▸ Work item: The listing below is to be copied in full, line by line.

※ ※ ※

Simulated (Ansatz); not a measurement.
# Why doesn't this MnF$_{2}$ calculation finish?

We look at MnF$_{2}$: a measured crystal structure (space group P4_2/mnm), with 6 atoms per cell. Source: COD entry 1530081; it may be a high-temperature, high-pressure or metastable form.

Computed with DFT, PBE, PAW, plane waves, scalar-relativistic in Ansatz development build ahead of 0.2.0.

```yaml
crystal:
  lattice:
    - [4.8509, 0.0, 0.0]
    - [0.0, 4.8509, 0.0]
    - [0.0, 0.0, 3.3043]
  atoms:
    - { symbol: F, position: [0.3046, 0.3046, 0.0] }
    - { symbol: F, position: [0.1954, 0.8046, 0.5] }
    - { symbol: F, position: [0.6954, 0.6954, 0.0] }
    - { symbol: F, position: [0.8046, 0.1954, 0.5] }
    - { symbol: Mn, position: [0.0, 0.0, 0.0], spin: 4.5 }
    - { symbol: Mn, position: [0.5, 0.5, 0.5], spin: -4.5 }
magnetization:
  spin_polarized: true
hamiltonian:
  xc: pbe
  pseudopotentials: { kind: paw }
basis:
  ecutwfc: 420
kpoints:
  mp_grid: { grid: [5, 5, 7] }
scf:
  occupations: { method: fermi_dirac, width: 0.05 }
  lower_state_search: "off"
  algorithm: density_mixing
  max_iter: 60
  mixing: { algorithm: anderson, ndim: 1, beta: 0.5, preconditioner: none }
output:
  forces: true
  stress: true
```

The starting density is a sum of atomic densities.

※ ※ ※

▸ Written reply:
Simulated (Ansatz); not a measurement.
# Why doesn't this MnF$_{2}$ calculation finish?

We look at MnF$_{2}$: a measured crystal structure (space group P4_2/mnm), with 6 atoms per cell. Source: COD entry 1530081; it may be a high-temperature, high-pressure or metastable form.

Computed with DFT, PBE, PAW, plane waves, scalar-relativistic in Ansatz development build ahead of 0.2.0.

```yaml
crystal:
  lattice:
    - [4.8509, 0.0, 0.0]
    - [0.0, 4.8509, 0.0]
    - [0.0, 0.0, 3.3043]
  atoms:
    - { symbol: F, position: [0.3046, 0.3046, 0.0] }
    - { symbol: F, position: [0.1954, 0.8046, 0.5] }
    - { symbol: F, position: [0.6954, 0.6954, 0.0] }
    - { symbol: F, position: [0.8046, 0.1954, 0.5] }
    - { symbol: Mn, position: [0.0, 0.0, 0.0], spin: 4.5 }
    - { symbol: Mn, position: [0.5, 0.5, 0.5], spin: -4.5 }
magnetization:
  spin_polarized: true
hamiltonian:
  xc: pbe
  pseudopotentials: { kind: paw }
basis:
  ecutwfc: 420
kpoints:
  mp_grid: { grid: [5, 5, 7] }
scf:
  occupations: { method: fermi_dirac, width: 0.05 }
  lower_state_search: "off"
  algorithm: density_mixing
  max_iter: 60
  mixing: { algorithm: anderson, ndim: 1, beta: 0.5, preconditioner: none }
output:
  forces: true
  stress: true
```

The starting density is a sum of atomic densities.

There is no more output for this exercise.